## TASK ITEM
Exactly as written, restate the material below from its first line through the line containing "Everything below comes", and stop there.

## PROVIDED MATERIAL
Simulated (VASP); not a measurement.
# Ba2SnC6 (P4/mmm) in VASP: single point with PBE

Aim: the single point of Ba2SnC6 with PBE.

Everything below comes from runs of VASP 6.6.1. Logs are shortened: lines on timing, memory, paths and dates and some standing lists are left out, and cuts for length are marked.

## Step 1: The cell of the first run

## ANSWER SPACE
Simulated (VASP); not a measurement.
# Ba2SnC6 (P4/mmm) in VASP: single point with PBE

Aim: the single point of Ba2SnC6 with PBE.

Everything below comes from runs of VASP 6.6.1. Logs are shortened: lines on timing, memory, paths and dates and some standing lists are left out, and cuts for length are marked.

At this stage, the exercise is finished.